Data Block Start

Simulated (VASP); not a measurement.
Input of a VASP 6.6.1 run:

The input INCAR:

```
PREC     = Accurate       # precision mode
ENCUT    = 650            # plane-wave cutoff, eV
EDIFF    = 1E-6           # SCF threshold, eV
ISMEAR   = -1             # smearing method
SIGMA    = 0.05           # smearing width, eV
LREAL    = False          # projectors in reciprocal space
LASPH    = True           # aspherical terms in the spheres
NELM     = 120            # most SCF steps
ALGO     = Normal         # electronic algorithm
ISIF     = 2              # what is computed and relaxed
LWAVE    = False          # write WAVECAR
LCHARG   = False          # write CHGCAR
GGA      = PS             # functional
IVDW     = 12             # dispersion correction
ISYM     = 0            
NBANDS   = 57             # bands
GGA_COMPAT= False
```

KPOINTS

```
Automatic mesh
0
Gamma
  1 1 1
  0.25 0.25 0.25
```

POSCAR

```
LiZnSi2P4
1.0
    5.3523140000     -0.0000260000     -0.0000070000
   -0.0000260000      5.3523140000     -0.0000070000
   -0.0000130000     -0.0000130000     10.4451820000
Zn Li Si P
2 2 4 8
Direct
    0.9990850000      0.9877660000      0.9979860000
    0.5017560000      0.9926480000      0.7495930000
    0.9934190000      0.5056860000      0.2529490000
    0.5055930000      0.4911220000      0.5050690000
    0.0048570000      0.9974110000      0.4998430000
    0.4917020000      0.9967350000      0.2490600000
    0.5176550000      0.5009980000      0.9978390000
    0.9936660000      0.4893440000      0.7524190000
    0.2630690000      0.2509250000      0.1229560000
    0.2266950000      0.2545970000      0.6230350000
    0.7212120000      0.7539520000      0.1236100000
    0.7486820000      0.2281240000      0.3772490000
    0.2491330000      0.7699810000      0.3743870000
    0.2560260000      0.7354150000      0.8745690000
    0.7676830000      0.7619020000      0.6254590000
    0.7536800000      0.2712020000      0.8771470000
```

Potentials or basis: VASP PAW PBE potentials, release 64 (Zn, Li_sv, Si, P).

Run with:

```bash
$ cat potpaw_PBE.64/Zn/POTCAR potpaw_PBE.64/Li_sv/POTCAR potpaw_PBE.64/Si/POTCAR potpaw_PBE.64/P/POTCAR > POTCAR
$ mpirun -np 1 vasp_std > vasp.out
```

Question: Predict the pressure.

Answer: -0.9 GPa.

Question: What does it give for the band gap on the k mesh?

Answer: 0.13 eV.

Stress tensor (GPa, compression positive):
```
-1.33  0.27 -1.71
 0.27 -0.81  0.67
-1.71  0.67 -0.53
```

Data Block End

Work item —
Up to and including the line that contains "Answer: 0.13 eV.", restate each line of the material above word for word, beginning with its first line.

Task output —
Simulated (VASP); not a measurement.
Input of a VASP 6.6.1 run:

The input INCAR:

```
PREC     = Accurate       # precision mode
ENCUT    = 650            # plane-wave cutoff, eV
EDIFF    = 1E-6           # SCF threshold, eV
ISMEAR   = -1             # smearing method
SIGMA    = 0.05           # smearing width, eV
LREAL    = False          # projectors in reciprocal space
LASPH    = True           # aspherical terms in the spheres
NELM     = 120            # most SCF steps
ALGO     = Normal         # electronic algorithm
ISIF     = 2              # what is computed and relaxed
LWAVE    = False          # write WAVECAR
LCHARG   = False          # write CHGCAR
GGA      = PS             # functional
IVDW     = 12             # dispersion correction
ISYM     = 0            
NBANDS   = 57             # bands
GGA_COMPAT= False
```

KPOINTS

```
Automatic mesh
0
Gamma
  1 1 1
  0.25 0.25 0.25
```

POSCAR

```
LiZnSi2P4
1.0
    5.3523140000     -0.0000260000     -0.0000070000
   -0.0000260000      5.3523140000     -0.0000070000
   -0.0000130000     -0.0000130000     10.4451820000
Zn Li Si P
2 2 4 8
Direct
    0.9990850000      0.9877660000      0.9979860000
    0.5017560000      0.9926480000      0.7495930000
    0.9934190000      0.5056860000      0.2529490000
    0.5055930000      0.4911220000      0.5050690000
    0.0048570000      0.9974110000      0.4998430000
    0.4917020000      0.9967350000      0.2490600000
    0.5176550000      0.5009980000      0.9978390000
    0.9936660000      0.4893440000      0.7524190000
    0.2630690000      0.2509250000      0.1229560000
    0.2266950000      0.2545970000      0.6230350000
    0.7212120000      0.7539520000      0.1236100000
    0.7486820000      0.2281240000      0.3772490000
    0.2491330000      0.7699810000      0.3743870000
    0.2560260000      0.7354150000      0.8745690000
    0.7676830000      0.7619020000      0.6254590000
    0.7536800000      0.2712020000      0.8771470000
```

Potentials or basis: VASP PAW PBE potentials, release 64 (Zn, Li_sv, Si, P).

Run with:

```bash
$ cat potpaw_PBE.64/Zn/POTCAR potpaw_PBE.64/Li_sv/POTCAR potpaw_PBE.64/Si/POTCAR potpaw_PBE.64/P/POTCAR > POTCAR
$ mpirun -np 1 vasp_std > vasp.out
```

Question: Predict the pressure.

Answer: -0.9 GPa.

Question: What does it give for the band gap on the k mesh?

Answer: 0.13 eV.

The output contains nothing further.